=== Begin Enclosure ===
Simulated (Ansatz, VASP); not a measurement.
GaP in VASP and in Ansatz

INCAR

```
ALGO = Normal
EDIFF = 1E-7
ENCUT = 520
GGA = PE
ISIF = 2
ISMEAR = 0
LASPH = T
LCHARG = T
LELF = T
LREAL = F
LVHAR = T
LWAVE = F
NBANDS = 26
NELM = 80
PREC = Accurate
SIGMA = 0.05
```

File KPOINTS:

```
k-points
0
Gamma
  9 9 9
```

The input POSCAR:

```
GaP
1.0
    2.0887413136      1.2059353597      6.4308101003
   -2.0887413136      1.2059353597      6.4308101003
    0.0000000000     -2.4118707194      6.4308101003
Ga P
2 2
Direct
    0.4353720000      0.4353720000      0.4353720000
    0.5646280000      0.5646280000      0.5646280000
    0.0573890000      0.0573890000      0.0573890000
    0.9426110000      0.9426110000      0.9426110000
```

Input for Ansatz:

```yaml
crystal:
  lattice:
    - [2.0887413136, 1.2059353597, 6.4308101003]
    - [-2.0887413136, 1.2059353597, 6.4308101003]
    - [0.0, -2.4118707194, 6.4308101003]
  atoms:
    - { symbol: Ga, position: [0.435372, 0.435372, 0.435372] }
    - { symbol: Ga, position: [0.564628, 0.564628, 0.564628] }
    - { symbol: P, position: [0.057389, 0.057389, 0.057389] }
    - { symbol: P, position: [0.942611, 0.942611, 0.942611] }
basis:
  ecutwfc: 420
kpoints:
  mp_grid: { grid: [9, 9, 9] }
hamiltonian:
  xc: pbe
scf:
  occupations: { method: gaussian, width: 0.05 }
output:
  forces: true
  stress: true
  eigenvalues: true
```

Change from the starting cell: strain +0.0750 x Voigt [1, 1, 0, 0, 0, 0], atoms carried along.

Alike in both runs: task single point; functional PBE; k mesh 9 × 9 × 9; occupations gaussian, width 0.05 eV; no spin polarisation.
=== End Enclosure ===

### Work order
Go through the data above from its first line and copy each line exactly, stopping once the line with "Change from the" has been copied.

### Answer space
Simulated (Ansatz, VASP); not a measurement.
GaP in VASP and in Ansatz

INCAR

```
ALGO = Normal
EDIFF = 1E-7
ENCUT = 520
GGA = PE
ISIF = 2
ISMEAR = 0
LASPH = T
LCHARG = T
LELF = T
LREAL = F
LVHAR = T
LWAVE = F
NBANDS = 26
NELM = 80
PREC = Accurate
SIGMA = 0.05
```

File KPOINTS:

```
k-points
0
Gamma
  9 9 9
```

The input POSCAR:

```
GaP
1.0
    2.0887413136      1.2059353597      6.4308101003
   -2.0887413136      1.2059353597      6.4308101003
    0.0000000000     -2.4118707194      6.4308101003
Ga P
2 2
Direct
    0.4353720000      0.4353720000      0.4353720000
    0.5646280000      0.5646280000      0.5646280000
    0.0573890000      0.0573890000      0.0573890000
    0.9426110000      0.9426110000      0.9426110000
```

Input for Ansatz:

```yaml
crystal:
  lattice:
    - [2.0887413136, 1.2059353597, 6.4308101003]
    - [-2.0887413136, 1.2059353597, 6.4308101003]
    - [0.0, -2.4118707194, 6.4308101003]
  atoms:
    - { symbol: Ga, position: [0.435372, 0.435372, 0.435372] }
    - { symbol: Ga, position: [0.564628, 0.564628, 0.564628] }
    - { symbol: P, position: [0.057389, 0.057389, 0.057389] }
    - { symbol: P, position: [0.942611, 0.942611, 0.942611] }
basis:
  ecutwfc: 420
kpoints:
  mp_grid: { grid: [9, 9, 9] }
hamiltonian:
  xc: pbe
scf:
  occupations: { method: gaussian, width: 0.05 }
output:
  forces: true
  stress: true
  eigenvalues: true
```

Change from the starting cell: strain +0.0750 x Voigt [1, 1, 0, 0, 0, 0], atoms carried along.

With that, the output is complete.